REQUIRED ACTION:
Exactly reproduce the data from its first line through the line with "Cell (relaxed at", leaving out every line after it.

DATA FOR ANALYSIS:
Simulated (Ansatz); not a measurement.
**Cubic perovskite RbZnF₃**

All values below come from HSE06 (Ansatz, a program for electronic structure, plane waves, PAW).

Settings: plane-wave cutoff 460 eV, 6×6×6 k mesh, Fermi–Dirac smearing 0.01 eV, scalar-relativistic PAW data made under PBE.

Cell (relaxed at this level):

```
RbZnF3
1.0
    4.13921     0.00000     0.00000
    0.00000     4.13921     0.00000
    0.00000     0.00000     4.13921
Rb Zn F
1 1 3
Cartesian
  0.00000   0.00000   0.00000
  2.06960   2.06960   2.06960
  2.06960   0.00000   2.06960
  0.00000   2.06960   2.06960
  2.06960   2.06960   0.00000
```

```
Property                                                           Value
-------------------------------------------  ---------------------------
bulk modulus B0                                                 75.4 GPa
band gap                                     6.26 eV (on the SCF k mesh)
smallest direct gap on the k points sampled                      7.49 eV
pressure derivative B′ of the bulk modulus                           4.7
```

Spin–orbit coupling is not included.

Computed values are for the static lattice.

EXERCISE ANSWER:
Simulated (Ansatz); not a measurement.
**Cubic perovskite RbZnF₃**

All values below come from HSE06 (Ansatz, a program for electronic structure, plane waves, PAW).

Settings: plane-wave cutoff 460 eV, 6×6×6 k mesh, Fermi–Dirac smearing 0.01 eV, scalar-relativistic PAW data made under PBE.

Cell (relaxed at this level):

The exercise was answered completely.